================================

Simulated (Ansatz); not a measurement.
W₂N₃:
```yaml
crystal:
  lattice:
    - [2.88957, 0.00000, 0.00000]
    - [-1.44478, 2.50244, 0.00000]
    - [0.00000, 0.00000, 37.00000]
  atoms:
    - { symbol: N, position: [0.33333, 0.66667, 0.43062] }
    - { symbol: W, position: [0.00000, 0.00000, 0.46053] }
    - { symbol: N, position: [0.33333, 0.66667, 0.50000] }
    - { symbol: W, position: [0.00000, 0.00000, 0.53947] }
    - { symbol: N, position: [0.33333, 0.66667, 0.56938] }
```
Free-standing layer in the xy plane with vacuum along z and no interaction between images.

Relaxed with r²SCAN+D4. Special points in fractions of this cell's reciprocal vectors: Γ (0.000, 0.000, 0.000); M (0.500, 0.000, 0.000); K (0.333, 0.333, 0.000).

================================

Requirement >>
Please give the listing above one more time, exactly as it reads.

Task solution >>
Simulated (Ansatz); not a measurement.
W₂N₃:
```yaml
crystal:
  lattice:
    - [2.88957, 0.00000, 0.00000]
    - [-1.44478, 2.50244, 0.00000]
    - [0.00000, 0.00000, 37.00000]
  atoms:
    - { symbol: N, position: [0.33333, 0.66667, 0.43062] }
    - { symbol: W, position: [0.00000, 0.00000, 0.46053] }
    - { symbol: N, position: [0.33333, 0.66667, 0.50000] }
    - { symbol: W, position: [0.00000, 0.00000, 0.53947] }
    - { symbol: N, position: [0.33333, 0.66667, 0.56938] }
```
Free-standing layer in the xy plane with vacuum along z and no interaction between images.

Relaxed with r²SCAN+D4. Special points in fractions of this cell's reciprocal vectors: Γ (0.000, 0.000, 0.000); M (0.500, 0.000, 0.000); K (0.333, 0.333, 0.000).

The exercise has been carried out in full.